Activity:
Your response must be the entire set of entries, reproduced word for word.

Material shown:
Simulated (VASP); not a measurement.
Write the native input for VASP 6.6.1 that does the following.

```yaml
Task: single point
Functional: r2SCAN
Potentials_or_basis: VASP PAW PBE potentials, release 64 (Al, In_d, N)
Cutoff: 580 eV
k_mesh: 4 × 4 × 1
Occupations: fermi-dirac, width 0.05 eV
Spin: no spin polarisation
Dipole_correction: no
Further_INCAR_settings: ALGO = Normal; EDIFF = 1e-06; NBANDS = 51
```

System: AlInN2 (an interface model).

Answer section:
Simulated (VASP); not a measurement.
Write the native input for VASP 6.6.1 that does the following.

```yaml
Task: single point
Functional: r2SCAN
Potentials_or_basis: VASP PAW PBE potentials, release 64 (Al, In_d, N)
Cutoff: 580 eV
k_mesh: 4 × 4 × 1
Occupations: fermi-dirac, width 0.05 eV
Spin: no spin polarisation
Dipole_correction: no
Further_INCAR_settings: ALGO = Normal; EDIFF = 1e-06; NBANDS = 51
```

System: AlInN2 (an interface model).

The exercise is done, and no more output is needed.